#### [ASSIGNMENT]
In the listing below, print exactly the lines from the first through the one that contains "width 0.2 eV".

◇ ◇ ◇
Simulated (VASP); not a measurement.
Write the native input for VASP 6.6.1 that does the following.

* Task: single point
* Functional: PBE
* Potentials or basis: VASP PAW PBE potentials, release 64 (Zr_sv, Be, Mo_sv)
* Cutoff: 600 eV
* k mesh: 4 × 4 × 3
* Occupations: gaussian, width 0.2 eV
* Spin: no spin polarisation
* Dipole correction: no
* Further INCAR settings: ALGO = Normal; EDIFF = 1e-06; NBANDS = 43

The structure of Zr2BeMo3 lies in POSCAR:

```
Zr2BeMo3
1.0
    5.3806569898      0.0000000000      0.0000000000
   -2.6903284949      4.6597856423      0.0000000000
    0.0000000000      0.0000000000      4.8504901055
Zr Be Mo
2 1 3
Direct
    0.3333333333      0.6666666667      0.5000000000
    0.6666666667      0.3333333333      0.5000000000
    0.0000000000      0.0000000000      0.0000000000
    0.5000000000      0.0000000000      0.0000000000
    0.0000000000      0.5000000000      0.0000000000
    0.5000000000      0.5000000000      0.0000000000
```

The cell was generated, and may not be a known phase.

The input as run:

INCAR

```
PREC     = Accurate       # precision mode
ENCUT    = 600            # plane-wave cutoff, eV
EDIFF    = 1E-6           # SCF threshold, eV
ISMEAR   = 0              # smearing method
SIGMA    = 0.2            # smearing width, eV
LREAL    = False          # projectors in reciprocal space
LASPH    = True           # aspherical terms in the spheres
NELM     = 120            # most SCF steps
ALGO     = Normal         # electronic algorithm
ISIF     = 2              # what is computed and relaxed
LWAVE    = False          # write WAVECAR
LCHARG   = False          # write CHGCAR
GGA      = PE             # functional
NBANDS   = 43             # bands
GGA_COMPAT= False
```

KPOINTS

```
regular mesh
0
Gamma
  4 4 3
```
◇ ◇ ◇

#### [ANSWER SECTION]
Simulated (VASP); not a measurement.
Write the native input for VASP 6.6.1 that does the following.

* Task: single point
* Functional: PBE
* Potentials or basis: VASP PAW PBE potentials, release 64 (Zr_sv, Be, Mo_sv)
* Cutoff: 600 eV
* k mesh: 4 × 4 × 3
* Occupations: gaussian, width 0.2 eV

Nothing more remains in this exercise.